» TASK ITEM:
Print each line of the material again, keeping everything exact.

*** THE DATA Section Begins ***

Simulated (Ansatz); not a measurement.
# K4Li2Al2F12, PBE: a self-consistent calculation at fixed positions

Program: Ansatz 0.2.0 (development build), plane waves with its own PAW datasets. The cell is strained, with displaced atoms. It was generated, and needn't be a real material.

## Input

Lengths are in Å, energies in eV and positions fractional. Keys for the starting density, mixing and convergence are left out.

*** THE DATA Section Ends ***

» TASK SOLUTION:
Simulated (Ansatz); not a measurement.
# K4Li2Al2F12, PBE: a self-consistent calculation at fixed positions

Program: Ansatz 0.2.0 (development build), plane waves with its own PAW datasets. The cell is strained, with displaced atoms. It was generated, and needn't be a real material.

## Input

Lengths are in Å, energies in eV and positions fractional. Keys for the starting density, mixing and convergence are left out.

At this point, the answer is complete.